Record excerpts:
□ □ □ □ □ □ □

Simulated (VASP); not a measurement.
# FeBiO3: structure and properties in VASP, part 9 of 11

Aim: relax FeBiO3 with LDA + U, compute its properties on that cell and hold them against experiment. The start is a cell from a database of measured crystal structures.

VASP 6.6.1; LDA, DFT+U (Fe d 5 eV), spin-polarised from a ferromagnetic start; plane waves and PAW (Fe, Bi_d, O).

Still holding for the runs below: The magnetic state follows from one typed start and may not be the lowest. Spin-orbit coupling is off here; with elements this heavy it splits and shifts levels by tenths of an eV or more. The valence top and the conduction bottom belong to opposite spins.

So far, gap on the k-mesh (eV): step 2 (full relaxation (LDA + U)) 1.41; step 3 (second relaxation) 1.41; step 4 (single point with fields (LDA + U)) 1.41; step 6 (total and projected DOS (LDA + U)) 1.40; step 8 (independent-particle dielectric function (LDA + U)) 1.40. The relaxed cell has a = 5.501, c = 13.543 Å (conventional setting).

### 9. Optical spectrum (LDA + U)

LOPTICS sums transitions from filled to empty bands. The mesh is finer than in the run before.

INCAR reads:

□ □ □ □ □ □ □

Required action:
Could you set down, exactly as written, the lines above between the one holding "Aim: relax FeBiO3" and the one holding "LOPTICS sums transitions", inclusive, and nothing more?

Exercise solution:
Aim: relax FeBiO3 with LDA + U, compute its properties on that cell and hold them against experiment. The start is a cell from a database of measured crystal structures.

VASP 6.6.1; LDA, DFT+U (Fe d 5 eV), spin-polarised from a ferromagnetic start; plane waves and PAW (Fe, Bi_d, O).

Still holding for the runs below: The magnetic state follows from one typed start and may not be the lowest. Spin-orbit coupling is off here; with elements this heavy it splits and shifts levels by tenths of an eV or more. The valence top and the conduction bottom belong to opposite spins.

So far, gap on the k-mesh (eV): step 2 (full relaxation (LDA + U)) 1.41; step 3 (second relaxation) 1.41; step 4 (single point with fields (LDA + U)) 1.41; step 6 (total and projected DOS (LDA + U)) 1.40; step 8 (independent-particle dielectric function (LDA + U)) 1.40. The relaxed cell has a = 5.501, c = 13.543 Å (conventional setting).

### 9. Optical spectrum (LDA + U)

LOPTICS sums transitions from filled to empty bands. The mesh is finer than in the run before.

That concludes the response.